## Task item
Only the lines from the start of the entries through the line with "### 2 The calculation" are wanted; please output them exactly.

## Available data
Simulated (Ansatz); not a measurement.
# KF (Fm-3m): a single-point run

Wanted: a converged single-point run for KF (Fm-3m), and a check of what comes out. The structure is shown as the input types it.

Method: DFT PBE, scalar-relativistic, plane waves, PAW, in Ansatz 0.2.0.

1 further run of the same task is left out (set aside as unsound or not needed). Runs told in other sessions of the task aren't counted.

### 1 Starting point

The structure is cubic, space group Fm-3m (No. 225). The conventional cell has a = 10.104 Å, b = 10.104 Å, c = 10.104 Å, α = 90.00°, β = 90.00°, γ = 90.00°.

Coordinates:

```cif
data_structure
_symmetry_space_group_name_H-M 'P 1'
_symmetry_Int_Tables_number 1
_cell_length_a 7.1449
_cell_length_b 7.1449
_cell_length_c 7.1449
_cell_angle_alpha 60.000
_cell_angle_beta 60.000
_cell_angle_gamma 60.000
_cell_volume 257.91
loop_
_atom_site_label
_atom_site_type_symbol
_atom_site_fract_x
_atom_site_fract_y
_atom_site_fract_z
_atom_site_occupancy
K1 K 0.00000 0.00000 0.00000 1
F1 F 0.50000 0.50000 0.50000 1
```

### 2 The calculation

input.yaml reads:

## Task response
Simulated (Ansatz); not a measurement.
# KF (Fm-3m): a single-point run

Wanted: a converged single-point run for KF (Fm-3m), and a check of what comes out. The structure is shown as the input types it.

Method: DFT PBE, scalar-relativistic, plane waves, PAW, in Ansatz 0.2.0.

1 further run of the same task is left out (set aside as unsound or not needed). Runs told in other sessions of the task aren't counted.

### 1 Starting point

The structure is cubic, space group Fm-3m (No. 225). The conventional cell has a = 10.104 Å, b = 10.104 Å, c = 10.104 Å, α = 90.00°, β = 90.00°, γ = 90.00°.

Coordinates:

```cif
data_structure
_symmetry_space_group_name_H-M 'P 1'
_symmetry_Int_Tables_number 1
_cell_length_a 7.1449
_cell_length_b 7.1449
_cell_length_c 7.1449
_cell_angle_alpha 60.000
_cell_angle_beta 60.000
_cell_angle_gamma 60.000
_cell_volume 257.91
loop_
_atom_site_label
_atom_site_type_symbol
_atom_site_fract_x
_atom_site_fract_y
_atom_site_fract_z
_atom_site_occupancy
K1 K 0.00000 0.00000 0.00000 1
F1 F 0.50000 0.50000 0.50000 1
```

### 2 The calculation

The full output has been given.